━━━━━━━━━━

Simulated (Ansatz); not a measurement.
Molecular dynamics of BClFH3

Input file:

━━━━━━━━━━

• Requirement:
Send back every line of the listing above exactly.

• Task response:
Simulated (Ansatz); not a measurement.
Molecular dynamics of BClFH3

Input file:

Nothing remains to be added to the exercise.